= Beginning of Section =
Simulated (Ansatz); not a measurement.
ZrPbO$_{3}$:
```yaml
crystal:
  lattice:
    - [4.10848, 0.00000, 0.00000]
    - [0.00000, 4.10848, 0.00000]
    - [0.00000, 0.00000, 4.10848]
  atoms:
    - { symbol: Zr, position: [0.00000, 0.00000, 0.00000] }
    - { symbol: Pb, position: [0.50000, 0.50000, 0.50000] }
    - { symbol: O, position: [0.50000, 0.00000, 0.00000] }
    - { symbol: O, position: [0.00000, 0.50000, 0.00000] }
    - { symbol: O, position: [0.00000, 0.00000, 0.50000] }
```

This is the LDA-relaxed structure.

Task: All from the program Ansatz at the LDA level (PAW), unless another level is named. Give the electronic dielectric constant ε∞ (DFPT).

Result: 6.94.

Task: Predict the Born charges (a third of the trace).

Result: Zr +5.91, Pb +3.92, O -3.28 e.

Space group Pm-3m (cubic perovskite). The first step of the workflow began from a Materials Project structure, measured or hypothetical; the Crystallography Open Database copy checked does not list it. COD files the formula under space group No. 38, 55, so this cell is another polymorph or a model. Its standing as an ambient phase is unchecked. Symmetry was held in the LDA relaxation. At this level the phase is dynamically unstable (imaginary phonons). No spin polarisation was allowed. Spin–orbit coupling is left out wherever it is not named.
= End of Section =

* [Task item]:
Write down again, exactly as given, only the lines above that fall from the line with "Task: All from" to the line with "Result: Zr +5.91, Pb +3.92, O -3.28 e.", inclusive.

* [Exercise result]:
Task: All from the program Ansatz at the LDA level (PAW), unless another level is named. Give the electronic dielectric constant ε∞ (DFPT).

Result: 6.94.

Task: Predict the Born charges (a third of the trace).

Result: Zr +5.91, Pb +3.92, O -3.28 e.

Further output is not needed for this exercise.